**ASSIGNMENT:** Exact reproduction of every entry is required.

**RECORD EXCERPTS:**
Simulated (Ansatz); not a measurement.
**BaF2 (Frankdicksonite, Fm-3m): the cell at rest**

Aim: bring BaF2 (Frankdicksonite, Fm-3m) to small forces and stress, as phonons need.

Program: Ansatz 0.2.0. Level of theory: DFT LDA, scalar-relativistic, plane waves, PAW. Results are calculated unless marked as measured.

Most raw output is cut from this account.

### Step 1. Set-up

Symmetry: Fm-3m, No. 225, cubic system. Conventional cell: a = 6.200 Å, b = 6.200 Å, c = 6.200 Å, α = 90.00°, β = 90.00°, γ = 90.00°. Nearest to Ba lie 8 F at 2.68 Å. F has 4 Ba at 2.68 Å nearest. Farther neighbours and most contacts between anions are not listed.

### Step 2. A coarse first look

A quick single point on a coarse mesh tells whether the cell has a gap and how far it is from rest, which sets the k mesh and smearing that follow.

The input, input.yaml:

**EXERCISE SOLUTION:**
Simulated (Ansatz); not a measurement.
**BaF2 (Frankdicksonite, Fm-3m): the cell at rest**

Aim: bring BaF2 (Frankdicksonite, Fm-3m) to small forces and stress, as phonons need.

Program: Ansatz 0.2.0. Level of theory: DFT LDA, scalar-relativistic, plane waves, PAW. Results are calculated unless marked as measured.

Most raw output is cut from this account.

### Step 1. Set-up

Symmetry: Fm-3m, No. 225, cubic system. Conventional cell: a = 6.200 Å, b = 6.200 Å, c = 6.200 Å, α = 90.00°, β = 90.00°, γ = 90.00°. Nearest to Ba lie 8 F at 2.68 Å. F has 4 Ba at 2.68 Å nearest. Farther neighbours and most contacts between anions are not listed.

### Step 2. A coarse first look

A quick single point on a coarse mesh tells whether the cell has a gap and how far it is from rest, which sets the k mesh and smearing that follow.

The input, input.yaml:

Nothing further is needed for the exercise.